(Extracted data)

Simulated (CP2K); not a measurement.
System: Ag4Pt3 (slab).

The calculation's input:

(End Extracted data)

*Activity*. From the first line of the records above down to the line containing "System: Ag4Pt3 (slab).", repeat each line exactly as written. Include both of those lines and add nothing.

*Answer section*.
Simulated (CP2K); not a measurement.
System: Ag4Pt3 (slab).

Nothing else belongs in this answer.